ACTIVITY: In full and without alteration, return the records below.

ENTRIES PROVIDED:
-- Opening Marker --

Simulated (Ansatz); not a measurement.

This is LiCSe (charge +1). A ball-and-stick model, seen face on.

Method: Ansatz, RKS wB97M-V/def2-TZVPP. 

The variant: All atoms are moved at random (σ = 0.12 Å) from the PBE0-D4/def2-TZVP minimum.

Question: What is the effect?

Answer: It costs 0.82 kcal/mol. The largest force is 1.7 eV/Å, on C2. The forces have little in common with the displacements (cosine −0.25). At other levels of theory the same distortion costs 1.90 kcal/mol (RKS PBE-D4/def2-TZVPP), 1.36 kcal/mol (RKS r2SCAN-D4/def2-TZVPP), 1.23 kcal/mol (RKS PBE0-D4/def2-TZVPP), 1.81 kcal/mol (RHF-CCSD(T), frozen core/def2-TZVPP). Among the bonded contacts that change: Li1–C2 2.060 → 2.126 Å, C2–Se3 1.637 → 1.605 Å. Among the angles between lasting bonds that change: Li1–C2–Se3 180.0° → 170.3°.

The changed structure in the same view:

-- Closing Marker --

EXERCISE RESULT:
Simulated (Ansatz); not a measurement.

This is LiCSe (charge +1). A ball-and-stick model, seen face on.

Method: Ansatz, RKS wB97M-V/def2-TZVPP. 

The variant: All atoms are moved at random (σ = 0.12 Å) from the PBE0-D4/def2-TZVP minimum.

Question: What is the effect?

Answer: It costs 0.82 kcal/mol. The largest force is 1.7 eV/Å, on C2. The forces have little in common with the displacements (cosine −0.25). At other levels of theory the same distortion costs 1.90 kcal/mol (RKS PBE-D4/def2-TZVPP), 1.36 kcal/mol (RKS r2SCAN-D4/def2-TZVPP), 1.23 kcal/mol (RKS PBE0-D4/def2-TZVPP), 1.81 kcal/mol (RHF-CCSD(T), frozen core/def2-TZVPP). Among the bonded contacts that change: Li1–C2 2.060 → 2.126 Å, C2–Se3 1.637 → 1.605 Å. Among the angles between lasting bonds that change: Li1–C2–Se3 180.0° → 170.3°.

The changed structure in the same view:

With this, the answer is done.